» **Brief**: Write each record again exactly as it stands.

» **Study material**:
══════════

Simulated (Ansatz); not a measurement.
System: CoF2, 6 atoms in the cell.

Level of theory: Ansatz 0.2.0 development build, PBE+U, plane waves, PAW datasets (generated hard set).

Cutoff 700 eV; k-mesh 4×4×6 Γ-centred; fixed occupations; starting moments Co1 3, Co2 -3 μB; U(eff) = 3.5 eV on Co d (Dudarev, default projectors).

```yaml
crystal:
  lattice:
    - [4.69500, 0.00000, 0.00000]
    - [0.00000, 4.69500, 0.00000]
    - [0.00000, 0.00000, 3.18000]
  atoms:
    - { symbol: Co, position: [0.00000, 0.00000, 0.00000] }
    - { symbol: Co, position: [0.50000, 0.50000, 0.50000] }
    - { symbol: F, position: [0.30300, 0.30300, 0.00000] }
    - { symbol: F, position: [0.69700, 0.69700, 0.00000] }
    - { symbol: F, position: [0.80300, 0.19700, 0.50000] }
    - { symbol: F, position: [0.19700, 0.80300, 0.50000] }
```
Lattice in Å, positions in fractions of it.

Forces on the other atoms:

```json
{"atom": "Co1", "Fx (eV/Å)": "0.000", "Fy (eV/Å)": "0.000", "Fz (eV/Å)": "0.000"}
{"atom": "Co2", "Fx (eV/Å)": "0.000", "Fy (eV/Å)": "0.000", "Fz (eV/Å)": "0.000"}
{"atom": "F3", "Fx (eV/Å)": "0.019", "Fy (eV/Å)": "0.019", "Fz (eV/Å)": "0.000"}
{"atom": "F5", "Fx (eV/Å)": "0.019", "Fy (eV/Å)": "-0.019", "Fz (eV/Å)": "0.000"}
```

══════════

» **Task result**:
Simulated (Ansatz); not a measurement.
System: CoF2, 6 atoms in the cell.

Level of theory: Ansatz 0.2.0 development build, PBE+U, plane waves, PAW datasets (generated hard set).

Cutoff 700 eV; k-mesh 4×4×6 Γ-centred; fixed occupations; starting moments Co1 3, Co2 -3 μB; U(eff) = 3.5 eV on Co d (Dudarev, default projectors).

```yaml
crystal:
  lattice:
    - [4.69500, 0.00000, 0.00000]
    - [0.00000, 4.69500, 0.00000]
    - [0.00000, 0.00000, 3.18000]
  atoms:
    - { symbol: Co, position: [0.00000, 0.00000, 0.00000] }
    - { symbol: Co, position: [0.50000, 0.50000, 0.50000] }
    - { symbol: F, position: [0.30300, 0.30300, 0.00000] }
    - { symbol: F, position: [0.69700, 0.69700, 0.00000] }
    - { symbol: F, position: [0.80300, 0.19700, 0.50000] }
    - { symbol: F, position: [0.19700, 0.80300, 0.50000] }
```
Lattice in Å, positions in fractions of it.

Forces on the other atoms:

```json
{"atom": "Co1", "Fx (eV/Å)": "0.000", "Fy (eV/Å)": "0.000", "Fz (eV/Å)": "0.000"}
{"atom": "Co2", "Fx (eV/Å)": "0.000", "Fy (eV/Å)": "0.000", "Fz (eV/Å)": "0.000"}
{"atom": "F3", "Fx (eV/Å)": "0.019", "Fy (eV/Å)": "0.019", "Fz (eV/Å)": "0.000"}
{"atom": "F5", "Fx (eV/Å)": "0.019", "Fy (eV/Å)": "-0.019", "Fz (eV/Å)": "0.000"}
```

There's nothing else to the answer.